Supplied records
******
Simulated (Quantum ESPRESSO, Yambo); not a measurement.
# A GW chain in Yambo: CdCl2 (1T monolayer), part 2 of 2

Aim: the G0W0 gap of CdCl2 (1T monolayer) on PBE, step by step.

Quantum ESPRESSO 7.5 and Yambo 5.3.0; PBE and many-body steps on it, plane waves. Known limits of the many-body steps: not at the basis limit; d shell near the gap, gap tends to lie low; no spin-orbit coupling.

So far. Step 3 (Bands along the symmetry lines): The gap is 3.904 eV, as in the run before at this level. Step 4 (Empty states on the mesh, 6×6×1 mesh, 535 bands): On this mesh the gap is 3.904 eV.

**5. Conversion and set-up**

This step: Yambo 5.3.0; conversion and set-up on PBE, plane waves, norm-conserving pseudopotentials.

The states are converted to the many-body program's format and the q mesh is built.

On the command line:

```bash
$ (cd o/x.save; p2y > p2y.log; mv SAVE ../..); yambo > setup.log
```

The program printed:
******

Brief
Reproduce the lines of the records exactly, from the first one through the line that contains "Aim: the G0W0".

Answer box
Simulated (Quantum ESPRESSO, Yambo); not a measurement.
# A GW chain in Yambo: CdCl2 (1T monolayer), part 2 of 2

Aim: the G0W0 gap of CdCl2 (1T monolayer) on PBE, step by step.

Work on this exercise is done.